Data extract:
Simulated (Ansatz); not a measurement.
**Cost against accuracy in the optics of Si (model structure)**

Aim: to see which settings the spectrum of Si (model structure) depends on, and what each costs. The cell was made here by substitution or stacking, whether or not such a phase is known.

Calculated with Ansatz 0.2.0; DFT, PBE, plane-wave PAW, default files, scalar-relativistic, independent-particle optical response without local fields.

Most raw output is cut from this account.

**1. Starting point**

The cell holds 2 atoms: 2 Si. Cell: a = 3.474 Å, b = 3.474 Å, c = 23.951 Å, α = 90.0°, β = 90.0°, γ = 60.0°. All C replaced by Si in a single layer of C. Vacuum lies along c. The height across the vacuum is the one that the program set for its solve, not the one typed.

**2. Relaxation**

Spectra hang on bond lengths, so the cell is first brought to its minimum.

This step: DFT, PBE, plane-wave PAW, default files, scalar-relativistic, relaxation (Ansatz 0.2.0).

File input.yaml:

Work order:
Exact copies of the lines from the start of the data up to the line holding "Aim: to see", both included, are all that is needed.

Solution:
Simulated (Ansatz); not a measurement.
**Cost against accuracy in the optics of Si (model structure)**

Aim: to see which settings the spectrum of Si (model structure) depends on, and what each costs. The cell was made here by substitution or stacking, whether or not such a phase is known.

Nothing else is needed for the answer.